§ **Work task**:
Once you reach the line containing "It takes space" in the data below, restate each line word for word up to and including the one containing "## (2) Single point, PBE (strain = 0.04)".

§ **Dataset records**:
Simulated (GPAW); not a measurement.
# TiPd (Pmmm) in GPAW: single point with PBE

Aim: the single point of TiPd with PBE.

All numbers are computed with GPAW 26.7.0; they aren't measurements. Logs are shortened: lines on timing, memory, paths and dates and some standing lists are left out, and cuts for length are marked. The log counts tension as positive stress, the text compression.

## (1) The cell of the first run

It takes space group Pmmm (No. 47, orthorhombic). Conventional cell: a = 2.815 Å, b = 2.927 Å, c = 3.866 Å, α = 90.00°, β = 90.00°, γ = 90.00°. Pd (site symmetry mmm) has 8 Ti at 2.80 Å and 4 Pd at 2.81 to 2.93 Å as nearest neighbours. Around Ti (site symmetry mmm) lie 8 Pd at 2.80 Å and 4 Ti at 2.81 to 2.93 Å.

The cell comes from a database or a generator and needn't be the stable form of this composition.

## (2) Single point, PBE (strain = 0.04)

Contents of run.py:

§ **Your response**:
It takes space group Pmmm (No. 47, orthorhombic). Conventional cell: a = 2.815 Å, b = 2.927 Å, c = 3.866 Å, α = 90.00°, β = 90.00°, γ = 90.00°. Pd (site symmetry mmm) has 8 Ti at 2.80 Å and 4 Pd at 2.81 to 2.93 Å as nearest neighbours. Around Ti (site symmetry mmm) lie 8 Pd at 2.80 Å and 4 Ti at 2.81 to 2.93 Å.

The cell comes from a database or a generator and needn't be the stable form of this composition.

## (2) Single point, PBE (strain = 0.04)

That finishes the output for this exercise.